• [Data provided]
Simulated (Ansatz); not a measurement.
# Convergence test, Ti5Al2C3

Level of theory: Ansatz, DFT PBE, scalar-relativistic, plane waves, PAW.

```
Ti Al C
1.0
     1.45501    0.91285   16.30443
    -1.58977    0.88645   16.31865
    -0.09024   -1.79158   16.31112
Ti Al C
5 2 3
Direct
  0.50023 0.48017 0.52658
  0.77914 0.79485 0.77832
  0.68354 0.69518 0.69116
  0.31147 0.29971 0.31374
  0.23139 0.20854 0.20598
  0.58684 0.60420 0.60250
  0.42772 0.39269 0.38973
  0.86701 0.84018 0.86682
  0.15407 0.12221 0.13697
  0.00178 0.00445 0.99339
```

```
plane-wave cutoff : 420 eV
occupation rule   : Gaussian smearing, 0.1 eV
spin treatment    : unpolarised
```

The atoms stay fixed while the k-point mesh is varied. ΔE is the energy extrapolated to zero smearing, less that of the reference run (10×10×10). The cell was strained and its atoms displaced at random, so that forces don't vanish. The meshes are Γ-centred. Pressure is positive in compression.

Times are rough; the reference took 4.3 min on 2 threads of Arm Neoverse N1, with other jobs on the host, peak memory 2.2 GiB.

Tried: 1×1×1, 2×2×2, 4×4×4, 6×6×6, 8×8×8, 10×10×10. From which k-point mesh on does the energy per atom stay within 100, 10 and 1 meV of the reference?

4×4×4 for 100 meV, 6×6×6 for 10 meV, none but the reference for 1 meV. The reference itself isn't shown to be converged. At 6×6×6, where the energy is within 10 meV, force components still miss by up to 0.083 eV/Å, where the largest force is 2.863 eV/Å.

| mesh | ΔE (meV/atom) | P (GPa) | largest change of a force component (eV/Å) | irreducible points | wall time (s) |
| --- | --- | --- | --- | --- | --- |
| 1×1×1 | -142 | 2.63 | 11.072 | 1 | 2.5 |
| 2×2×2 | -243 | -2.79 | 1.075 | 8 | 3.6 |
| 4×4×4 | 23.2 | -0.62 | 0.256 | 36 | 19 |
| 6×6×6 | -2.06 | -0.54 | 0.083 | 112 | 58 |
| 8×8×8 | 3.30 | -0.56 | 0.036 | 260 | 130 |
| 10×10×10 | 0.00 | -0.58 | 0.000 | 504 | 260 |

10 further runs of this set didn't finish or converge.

• [Assignment]
After locating the line with "Tried: 1×1×1, 2×2×2, 4×4×4, 6×6×6, 8×8×8, 10×10×10." above, return that line and every later line through the one with "0.256 | 36 | 19 |", word for word and with nothing else.

• [Task answer]
Tried: 1×1×1, 2×2×2, 4×4×4, 6×6×6, 8×8×8, 10×10×10. From which k-point mesh on does the energy per atom stay within 100, 10 and 1 meV of the reference?

4×4×4 for 100 meV, 6×6×6 for 10 meV, none but the reference for 1 meV. The reference itself isn't shown to be converged. At 6×6×6, where the energy is within 10 meV, force components still miss by up to 0.083 eV/Å, where the largest force is 2.863 eV/Å.

| mesh | ΔE (meV/atom) | P (GPa) | largest change of a force component (eV/Å) | irreducible points | wall time (s) |
| --- | --- | --- | --- | --- | --- |
| 1×1×1 | -142 | 2.63 | 11.072 | 1 | 2.5 |
| 2×2×2 | -243 | -2.79 | 1.075 | 8 | 3.6 |
| 4×4×4 | 23.2 | -0.62 | 0.256 | 36 | 19 |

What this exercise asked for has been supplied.